[Start of section]
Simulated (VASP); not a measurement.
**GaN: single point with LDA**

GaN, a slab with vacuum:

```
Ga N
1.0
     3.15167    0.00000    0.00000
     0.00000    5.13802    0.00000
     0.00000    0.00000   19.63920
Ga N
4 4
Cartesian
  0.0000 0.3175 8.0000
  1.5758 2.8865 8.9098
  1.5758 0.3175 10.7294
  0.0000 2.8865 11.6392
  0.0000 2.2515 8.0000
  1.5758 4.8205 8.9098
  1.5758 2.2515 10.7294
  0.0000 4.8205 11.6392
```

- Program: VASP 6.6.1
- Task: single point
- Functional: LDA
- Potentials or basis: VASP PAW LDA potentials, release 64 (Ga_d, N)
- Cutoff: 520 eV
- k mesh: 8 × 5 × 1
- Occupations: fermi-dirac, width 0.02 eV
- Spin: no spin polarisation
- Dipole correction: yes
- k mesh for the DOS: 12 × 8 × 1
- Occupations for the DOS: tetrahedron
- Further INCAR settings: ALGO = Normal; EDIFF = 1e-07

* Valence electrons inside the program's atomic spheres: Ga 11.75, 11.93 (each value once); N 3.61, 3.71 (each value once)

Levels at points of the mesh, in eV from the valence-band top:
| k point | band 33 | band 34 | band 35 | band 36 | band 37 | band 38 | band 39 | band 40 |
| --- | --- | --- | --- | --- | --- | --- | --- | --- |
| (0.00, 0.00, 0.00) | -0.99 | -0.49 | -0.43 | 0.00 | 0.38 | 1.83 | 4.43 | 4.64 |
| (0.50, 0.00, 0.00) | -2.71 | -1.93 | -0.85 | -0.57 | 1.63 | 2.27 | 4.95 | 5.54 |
[End of section]

Take the lines from the first line of the records through the line holding "- Occupations for the DOS: tetrahedron", both included, and please reproduce them exactly with nothing added.

Simulated (VASP); not a measurement.
**GaN: single point with LDA**

GaN, a slab with vacuum:

```
Ga N
1.0
     3.15167    0.00000    0.00000
     0.00000    5.13802    0.00000
     0.00000    0.00000   19.63920
Ga N
4 4
Cartesian
  0.0000 0.3175 8.0000
  1.5758 2.8865 8.9098
  1.5758 0.3175 10.7294
  0.0000 2.8865 11.6392
  0.0000 2.2515 8.0000
  1.5758 4.8205 8.9098
  1.5758 2.2515 10.7294
  0.0000 4.8205 11.6392
```

- Program: VASP 6.6.1
- Task: single point
- Functional: LDA
- Potentials or basis: VASP PAW LDA potentials, release 64 (Ga_d, N)
- Cutoff: 520 eV
- k mesh: 8 × 5 × 1
- Occupations: fermi-dirac, width 0.02 eV
- Spin: no spin polarisation
- Dipole correction: yes
- k mesh for the DOS: 12 × 8 × 1
- Occupations for the DOS: tetrahedron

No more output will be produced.